**Task item:** The answer should consist solely of the lines from the first one below through the line containing "The relaxed structure", copied exactly.

**Entries shown:**
>>>
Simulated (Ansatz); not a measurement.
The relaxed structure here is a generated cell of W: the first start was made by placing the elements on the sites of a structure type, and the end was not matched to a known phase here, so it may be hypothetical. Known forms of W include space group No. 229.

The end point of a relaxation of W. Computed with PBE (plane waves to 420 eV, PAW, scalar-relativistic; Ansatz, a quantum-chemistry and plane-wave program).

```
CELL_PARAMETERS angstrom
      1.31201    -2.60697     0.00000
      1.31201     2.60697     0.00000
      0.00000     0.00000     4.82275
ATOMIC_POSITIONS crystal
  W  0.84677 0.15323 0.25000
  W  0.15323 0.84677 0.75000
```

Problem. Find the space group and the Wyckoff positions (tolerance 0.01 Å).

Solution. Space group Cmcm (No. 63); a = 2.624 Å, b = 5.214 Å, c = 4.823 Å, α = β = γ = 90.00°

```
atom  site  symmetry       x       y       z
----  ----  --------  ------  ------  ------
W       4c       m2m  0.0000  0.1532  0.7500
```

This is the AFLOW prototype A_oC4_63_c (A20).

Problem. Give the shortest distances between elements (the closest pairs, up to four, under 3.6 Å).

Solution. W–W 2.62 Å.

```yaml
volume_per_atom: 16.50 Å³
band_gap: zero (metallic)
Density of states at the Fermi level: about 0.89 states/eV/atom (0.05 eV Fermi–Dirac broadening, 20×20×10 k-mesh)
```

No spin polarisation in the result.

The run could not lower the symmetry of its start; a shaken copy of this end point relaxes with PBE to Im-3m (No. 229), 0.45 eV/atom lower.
<<<

**Exercise answer:**
Simulated (Ansatz); not a measurement.
The relaxed structure here is a generated cell of W: the first start was made by placing the elements on the sites of a structure type, and the end was not matched to a known phase here, so it may be hypothetical. Known forms of W include space group No. 229.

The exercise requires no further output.